- **WORK REQUEST**: Every entry in the listing below has to be given again exactly.

- **DATA EXTRACT**:
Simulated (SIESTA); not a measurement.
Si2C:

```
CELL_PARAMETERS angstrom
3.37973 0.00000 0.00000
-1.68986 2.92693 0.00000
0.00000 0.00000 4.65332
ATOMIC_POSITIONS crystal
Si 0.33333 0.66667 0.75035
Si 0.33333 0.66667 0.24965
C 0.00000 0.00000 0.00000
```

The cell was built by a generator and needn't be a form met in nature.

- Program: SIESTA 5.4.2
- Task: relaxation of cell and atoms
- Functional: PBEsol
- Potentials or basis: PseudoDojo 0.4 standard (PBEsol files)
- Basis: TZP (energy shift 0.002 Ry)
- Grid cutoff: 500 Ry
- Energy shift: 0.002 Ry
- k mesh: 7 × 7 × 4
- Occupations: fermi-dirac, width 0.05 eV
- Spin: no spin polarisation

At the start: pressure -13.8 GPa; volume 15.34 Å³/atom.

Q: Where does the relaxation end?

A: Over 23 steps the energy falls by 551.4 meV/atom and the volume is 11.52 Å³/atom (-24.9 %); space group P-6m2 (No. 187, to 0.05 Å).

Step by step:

- **EXPECTED ANSWER**:
Simulated (SIESTA); not a measurement.
Si2C:

```
CELL_PARAMETERS angstrom
3.37973 0.00000 0.00000
-1.68986 2.92693 0.00000
0.00000 0.00000 4.65332
ATOMIC_POSITIONS crystal
Si 0.33333 0.66667 0.75035
Si 0.33333 0.66667 0.24965
C 0.00000 0.00000 0.00000
```

The cell was built by a generator and needn't be a form met in nature.

- Program: SIESTA 5.4.2
- Task: relaxation of cell and atoms
- Functional: PBEsol
- Potentials or basis: PseudoDojo 0.4 standard (PBEsol files)
- Basis: TZP (energy shift 0.002 Ry)
- Grid cutoff: 500 Ry
- Energy shift: 0.002 Ry
- k mesh: 7 × 7 × 4
- Occupations: fermi-dirac, width 0.05 eV
- Spin: no spin polarisation

At the start: pressure -13.8 GPa; volume 15.34 Å³/atom.

Q: Where does the relaxation end?

A: Over 23 steps the energy falls by 551.4 meV/atom and the volume is 11.52 Å³/atom (-24.9 %); space group P-6m2 (No. 187, to 0.05 Å).

Step by step:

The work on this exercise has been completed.